> _Work request_:
Each entry below should be retyped exactly, with nothing omitted.

Supplied records START
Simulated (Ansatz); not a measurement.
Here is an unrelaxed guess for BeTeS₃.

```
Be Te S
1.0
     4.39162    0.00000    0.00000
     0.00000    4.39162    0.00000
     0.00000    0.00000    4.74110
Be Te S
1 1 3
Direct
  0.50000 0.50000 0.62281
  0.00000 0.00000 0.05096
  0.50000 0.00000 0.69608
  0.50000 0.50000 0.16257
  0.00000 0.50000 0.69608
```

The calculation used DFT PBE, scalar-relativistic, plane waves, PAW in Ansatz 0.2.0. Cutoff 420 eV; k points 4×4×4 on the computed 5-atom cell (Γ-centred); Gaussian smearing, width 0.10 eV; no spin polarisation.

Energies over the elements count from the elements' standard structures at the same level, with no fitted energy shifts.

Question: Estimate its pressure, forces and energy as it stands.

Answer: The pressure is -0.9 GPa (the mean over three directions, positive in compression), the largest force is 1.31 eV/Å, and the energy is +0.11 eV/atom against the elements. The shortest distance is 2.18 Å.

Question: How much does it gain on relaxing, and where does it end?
Supplied records END

> _Reply_:
Simulated (Ansatz); not a measurement.
Here is an unrelaxed guess for BeTeS₃.

```
Be Te S
1.0
     4.39162    0.00000    0.00000
     0.00000    4.39162    0.00000
     0.00000    0.00000    4.74110
Be Te S
1 1 3
Direct
  0.50000 0.50000 0.62281
  0.00000 0.00000 0.05096
  0.50000 0.00000 0.69608
  0.50000 0.50000 0.16257
  0.00000 0.50000 0.69608
```

The calculation used DFT PBE, scalar-relativistic, plane waves, PAW in Ansatz 0.2.0. Cutoff 420 eV; k points 4×4×4 on the computed 5-atom cell (Γ-centred); Gaussian smearing, width 0.10 eV; no spin polarisation.

Energies over the elements count from the elements' standard structures at the same level, with no fitted energy shifts.

Question: Estimate its pressure, forces and energy as it stands.

Answer: The pressure is -0.9 GPa (the mean over three directions, positive in compression), the largest force is 1.31 eV/Å, and the energy is +0.11 eV/atom against the elements. The shortest distance is 2.18 Å.

Question: How much does it gain on relaxing, and where does it end?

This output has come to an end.